» Work item
Produce word for word the lines of the data below running from the one that has "Pd⁺: atomic calculation" to the one that has "- method: unrestricted", inclusive, and no others.

(Excerpted records)

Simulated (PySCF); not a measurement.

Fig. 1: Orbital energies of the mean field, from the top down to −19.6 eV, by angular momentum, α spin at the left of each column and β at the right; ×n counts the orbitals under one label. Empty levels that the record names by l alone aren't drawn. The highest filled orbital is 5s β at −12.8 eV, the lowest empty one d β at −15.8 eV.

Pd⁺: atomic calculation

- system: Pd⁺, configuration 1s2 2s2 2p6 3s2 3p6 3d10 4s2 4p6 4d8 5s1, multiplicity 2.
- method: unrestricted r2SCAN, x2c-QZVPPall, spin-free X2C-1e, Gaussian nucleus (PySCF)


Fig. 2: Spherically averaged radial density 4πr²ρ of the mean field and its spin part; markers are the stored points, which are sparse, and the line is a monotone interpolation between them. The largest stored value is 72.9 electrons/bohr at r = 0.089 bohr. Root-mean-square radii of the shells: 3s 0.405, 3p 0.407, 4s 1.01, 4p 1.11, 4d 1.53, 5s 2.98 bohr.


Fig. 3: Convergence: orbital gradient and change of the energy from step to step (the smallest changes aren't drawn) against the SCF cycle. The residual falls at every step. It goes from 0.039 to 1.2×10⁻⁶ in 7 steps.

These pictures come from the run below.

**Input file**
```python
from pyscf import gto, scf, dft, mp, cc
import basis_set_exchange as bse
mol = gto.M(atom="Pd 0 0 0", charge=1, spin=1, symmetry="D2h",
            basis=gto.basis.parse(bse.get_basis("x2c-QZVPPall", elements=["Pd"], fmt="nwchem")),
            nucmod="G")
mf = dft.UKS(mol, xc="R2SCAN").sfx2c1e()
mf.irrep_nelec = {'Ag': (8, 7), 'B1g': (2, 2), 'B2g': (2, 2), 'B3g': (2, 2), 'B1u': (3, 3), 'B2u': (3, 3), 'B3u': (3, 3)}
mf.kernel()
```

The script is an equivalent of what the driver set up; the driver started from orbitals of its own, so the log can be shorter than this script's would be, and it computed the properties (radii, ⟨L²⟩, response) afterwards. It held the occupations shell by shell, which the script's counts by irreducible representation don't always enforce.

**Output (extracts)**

(End Excerpted records)

» Task response
Pd⁺: atomic calculation

- system: Pd⁺, configuration 1s2 2s2 2p6 3s2 3p6 3d10 4s2 4p6 4d8 5s1, multiplicity 2.
- method: unrestricted r2SCAN, x2c-QZVPPall, spin-free X2C-1e, Gaussian nucleus (PySCF)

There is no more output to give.